-=-=-=-=-
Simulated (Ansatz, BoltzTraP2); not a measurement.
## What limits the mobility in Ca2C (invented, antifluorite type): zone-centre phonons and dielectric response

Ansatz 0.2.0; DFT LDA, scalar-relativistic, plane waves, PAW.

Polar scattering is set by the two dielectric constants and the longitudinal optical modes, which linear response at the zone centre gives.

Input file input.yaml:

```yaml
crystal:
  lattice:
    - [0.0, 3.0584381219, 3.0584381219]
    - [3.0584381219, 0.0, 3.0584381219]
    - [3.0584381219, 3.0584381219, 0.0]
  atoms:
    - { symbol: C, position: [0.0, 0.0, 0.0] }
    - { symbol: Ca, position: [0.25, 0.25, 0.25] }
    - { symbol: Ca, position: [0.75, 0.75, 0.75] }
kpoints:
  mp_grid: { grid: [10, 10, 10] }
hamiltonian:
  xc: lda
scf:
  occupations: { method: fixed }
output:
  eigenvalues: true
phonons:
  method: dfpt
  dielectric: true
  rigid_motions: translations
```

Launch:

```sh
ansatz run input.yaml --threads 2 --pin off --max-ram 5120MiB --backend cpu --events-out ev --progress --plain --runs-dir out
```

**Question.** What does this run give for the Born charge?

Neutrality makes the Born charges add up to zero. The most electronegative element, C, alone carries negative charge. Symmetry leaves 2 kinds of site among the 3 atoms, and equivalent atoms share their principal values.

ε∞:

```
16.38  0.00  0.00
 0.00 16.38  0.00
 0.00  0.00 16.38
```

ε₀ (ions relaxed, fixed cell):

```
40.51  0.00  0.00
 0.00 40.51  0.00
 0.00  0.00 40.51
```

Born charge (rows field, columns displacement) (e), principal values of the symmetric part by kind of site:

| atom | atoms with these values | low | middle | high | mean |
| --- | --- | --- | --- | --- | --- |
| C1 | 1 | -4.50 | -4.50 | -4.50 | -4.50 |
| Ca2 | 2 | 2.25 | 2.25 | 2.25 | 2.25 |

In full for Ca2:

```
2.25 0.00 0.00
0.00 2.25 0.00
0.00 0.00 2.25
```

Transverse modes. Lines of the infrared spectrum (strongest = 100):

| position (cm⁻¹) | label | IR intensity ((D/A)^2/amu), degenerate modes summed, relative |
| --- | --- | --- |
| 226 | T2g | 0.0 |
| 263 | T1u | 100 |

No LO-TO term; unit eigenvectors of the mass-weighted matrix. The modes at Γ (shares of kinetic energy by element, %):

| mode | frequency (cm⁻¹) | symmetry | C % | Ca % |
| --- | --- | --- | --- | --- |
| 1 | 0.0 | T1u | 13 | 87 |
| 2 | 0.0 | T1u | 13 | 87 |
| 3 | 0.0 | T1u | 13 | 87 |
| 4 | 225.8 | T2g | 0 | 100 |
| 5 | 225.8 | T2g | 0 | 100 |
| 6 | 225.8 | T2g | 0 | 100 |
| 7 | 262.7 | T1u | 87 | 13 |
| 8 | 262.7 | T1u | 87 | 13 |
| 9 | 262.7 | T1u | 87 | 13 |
-=-=-=-=-

WORK TASK: Please return exactly the lines from the opening line of the data above through the line with "Born charge (rows", both included and nothing else.

RESPONSE:
Simulated (Ansatz, BoltzTraP2); not a measurement.
## What limits the mobility in Ca2C (invented, antifluorite type): zone-centre phonons and dielectric response

Ansatz 0.2.0; DFT LDA, scalar-relativistic, plane waves, PAW.

Polar scattering is set by the two dielectric constants and the longitudinal optical modes, which linear response at the zone centre gives.

Input file input.yaml:

```yaml
crystal:
  lattice:
    - [0.0, 3.0584381219, 3.0584381219]
    - [3.0584381219, 0.0, 3.0584381219]
    - [3.0584381219, 3.0584381219, 0.0]
  atoms:
    - { symbol: C, position: [0.0, 0.0, 0.0] }
    - { symbol: Ca, position: [0.25, 0.25, 0.25] }
    - { symbol: Ca, position: [0.75, 0.75, 0.75] }
kpoints:
  mp_grid: { grid: [10, 10, 10] }
hamiltonian:
  xc: lda
scf:
  occupations: { method: fixed }
output:
  eigenvalues: true
phonons:
  method: dfpt
  dielectric: true
  rigid_motions: translations
```

Launch:

```sh
ansatz run input.yaml --threads 2 --pin off --max-ram 5120MiB --backend cpu --events-out ev --progress --plain --runs-dir out
```

**Question.** What does this run give for the Born charge?

Neutrality makes the Born charges add up to zero. The most electronegative element, C, alone carries negative charge. Symmetry leaves 2 kinds of site among the 3 atoms, and equivalent atoms share their principal values.

ε∞:

```
16.38  0.00  0.00
 0.00 16.38  0.00
 0.00  0.00 16.38
```

ε₀ (ions relaxed, fixed cell):

```
40.51  0.00  0.00
 0.00 40.51  0.00
 0.00  0.00 40.51
```

Born charge (rows field, columns displacement) (e), principal values of the symmetric part by kind of site:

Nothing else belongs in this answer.